### Entries provided

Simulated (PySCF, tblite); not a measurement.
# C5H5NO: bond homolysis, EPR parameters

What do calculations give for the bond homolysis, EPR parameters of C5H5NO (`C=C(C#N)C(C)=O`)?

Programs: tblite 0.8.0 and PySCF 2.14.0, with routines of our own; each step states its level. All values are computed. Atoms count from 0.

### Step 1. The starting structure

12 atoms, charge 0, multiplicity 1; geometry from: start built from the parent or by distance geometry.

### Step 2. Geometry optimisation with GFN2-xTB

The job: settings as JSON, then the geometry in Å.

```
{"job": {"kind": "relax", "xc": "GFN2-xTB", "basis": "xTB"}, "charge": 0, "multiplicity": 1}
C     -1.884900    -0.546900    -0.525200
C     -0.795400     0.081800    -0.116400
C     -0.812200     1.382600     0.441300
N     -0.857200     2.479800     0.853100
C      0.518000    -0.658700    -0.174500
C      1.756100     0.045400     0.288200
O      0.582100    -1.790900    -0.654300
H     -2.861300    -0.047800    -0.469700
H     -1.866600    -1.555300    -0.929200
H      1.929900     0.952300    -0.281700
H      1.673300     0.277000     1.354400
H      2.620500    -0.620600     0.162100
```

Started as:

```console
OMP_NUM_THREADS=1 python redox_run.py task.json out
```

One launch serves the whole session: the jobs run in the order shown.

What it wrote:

######

* Work item
What you return should be the lines from the start of the data through the line with "12 atoms, charge", quoted exactly and nothing more.

* Answer section
Simulated (PySCF, tblite); not a measurement.
# C5H5NO: bond homolysis, EPR parameters

What do calculations give for the bond homolysis, EPR parameters of C5H5NO (`C=C(C#N)C(C)=O`)?

Programs: tblite 0.8.0 and PySCF 2.14.0, with routines of our own; each step states its level. All values are computed. Atoms count from 0.

### Step 1. The starting structure

12 atoms, charge 0, multiplicity 1; geometry from: start built from the parent or by distance geometry.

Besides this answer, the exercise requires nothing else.